> **DATA SHOWN**

^^^^

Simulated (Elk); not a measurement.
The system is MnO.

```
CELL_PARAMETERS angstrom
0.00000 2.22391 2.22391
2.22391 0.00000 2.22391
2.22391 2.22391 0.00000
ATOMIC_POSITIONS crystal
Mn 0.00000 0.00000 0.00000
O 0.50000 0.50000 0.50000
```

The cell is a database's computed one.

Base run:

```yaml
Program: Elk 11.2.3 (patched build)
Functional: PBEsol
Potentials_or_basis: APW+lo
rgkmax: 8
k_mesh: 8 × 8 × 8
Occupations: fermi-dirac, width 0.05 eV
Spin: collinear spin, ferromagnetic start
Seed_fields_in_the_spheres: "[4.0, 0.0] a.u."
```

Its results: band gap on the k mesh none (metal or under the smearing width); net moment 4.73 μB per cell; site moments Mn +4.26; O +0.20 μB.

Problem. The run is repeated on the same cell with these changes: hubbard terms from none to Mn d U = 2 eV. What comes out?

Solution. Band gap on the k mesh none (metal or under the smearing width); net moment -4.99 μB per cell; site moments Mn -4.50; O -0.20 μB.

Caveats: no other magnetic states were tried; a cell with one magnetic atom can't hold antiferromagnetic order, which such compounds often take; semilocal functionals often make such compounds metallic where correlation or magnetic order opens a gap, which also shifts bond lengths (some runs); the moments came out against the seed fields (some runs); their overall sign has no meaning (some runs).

^^^^

> **REQUIRED ACTION**
Each line from the top of the material above through the line containing "Solution. Band gap" must be output exactly, and no other line.

> **EXERCISE ANSWER**
Simulated (Elk); not a measurement.
The system is MnO.

```
CELL_PARAMETERS angstrom
0.00000 2.22391 2.22391
2.22391 0.00000 2.22391
2.22391 2.22391 0.00000
ATOMIC_POSITIONS crystal
Mn 0.00000 0.00000 0.00000
O 0.50000 0.50000 0.50000
```

The cell is a database's computed one.

Base run:

```yaml
Program: Elk 11.2.3 (patched build)
Functional: PBEsol
Potentials_or_basis: APW+lo
rgkmax: 8
k_mesh: 8 × 8 × 8
Occupations: fermi-dirac, width 0.05 eV
Spin: collinear spin, ferromagnetic start
Seed_fields_in_the_spheres: "[4.0, 0.0] a.u."
```

Its results: band gap on the k mesh none (metal or under the smearing width); net moment 4.73 μB per cell; site moments Mn +4.26; O +0.20 μB.

Problem. The run is repeated on the same cell with these changes: hubbard terms from none to Mn d U = 2 eV. What comes out?

Solution. Band gap on the k mesh none (metal or under the smearing width); net moment -4.99 μB per cell; site moments Mn -4.50; O -0.20 μB.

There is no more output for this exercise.